Supplied material ▸
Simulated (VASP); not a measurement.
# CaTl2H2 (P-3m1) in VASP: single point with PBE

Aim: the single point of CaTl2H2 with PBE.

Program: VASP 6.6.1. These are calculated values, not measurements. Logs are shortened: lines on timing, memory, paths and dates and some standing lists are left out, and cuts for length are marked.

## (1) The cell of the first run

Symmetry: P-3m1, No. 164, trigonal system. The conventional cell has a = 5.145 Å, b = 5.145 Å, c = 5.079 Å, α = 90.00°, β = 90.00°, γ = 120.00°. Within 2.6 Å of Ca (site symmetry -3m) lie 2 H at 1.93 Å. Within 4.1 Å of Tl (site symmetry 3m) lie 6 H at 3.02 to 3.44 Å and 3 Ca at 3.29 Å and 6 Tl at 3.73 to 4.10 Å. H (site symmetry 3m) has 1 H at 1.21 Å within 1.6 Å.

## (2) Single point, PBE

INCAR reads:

Work order ▸ Go to the line in the material above that contains "## (1) The cell of the first run" and copy exactly from there through the line that contains "## (2) Single point, PBE", stopping after it.

Written solution ▸
## (1) The cell of the first run

Symmetry: P-3m1, No. 164, trigonal system. The conventional cell has a = 5.145 Å, b = 5.145 Å, c = 5.079 Å, α = 90.00°, β = 90.00°, γ = 120.00°. Within 2.6 Å of Ca (site symmetry -3m) lie 2 H at 1.93 Å. Within 4.1 Å of Tl (site symmetry 3m) lie 6 H at 3.02 to 3.44 Å and 3 Ca at 3.29 Å and 6 Tl at 3.73 to 4.10 Å. H (site symmetry 3m) has 1 H at 1.21 Å within 1.6 Å.

## (2) Single point, PBE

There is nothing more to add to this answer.